-- -- --
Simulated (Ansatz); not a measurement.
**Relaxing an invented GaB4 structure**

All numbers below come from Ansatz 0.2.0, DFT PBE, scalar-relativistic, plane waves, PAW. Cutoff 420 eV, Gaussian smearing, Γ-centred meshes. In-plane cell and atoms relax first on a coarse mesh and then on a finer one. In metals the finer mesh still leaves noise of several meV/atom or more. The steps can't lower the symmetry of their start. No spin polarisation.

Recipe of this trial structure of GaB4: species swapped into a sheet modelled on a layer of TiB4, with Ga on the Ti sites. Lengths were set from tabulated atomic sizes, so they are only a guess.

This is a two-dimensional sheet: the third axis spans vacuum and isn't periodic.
-- -- --

Work item
Your task is to retype the data exactly, with no line missing.

Task result
Simulated (Ansatz); not a measurement.
**Relaxing an invented GaB4 structure**

All numbers below come from Ansatz 0.2.0, DFT PBE, scalar-relativistic, plane waves, PAW. Cutoff 420 eV, Gaussian smearing, Γ-centred meshes. In-plane cell and atoms relax first on a coarse mesh and then on a finer one. In metals the finer mesh still leaves noise of several meV/atom or more. The steps can't lower the symmetry of their start. No spin polarisation.

Recipe of this trial structure of GaB4: species swapped into a sheet modelled on a layer of TiB4, with Ga on the Ti sites. Lengths were set from tabulated atomic sizes, so they are only a guess.

This is a two-dimensional sheet: the third axis spans vacuum and isn't periodic.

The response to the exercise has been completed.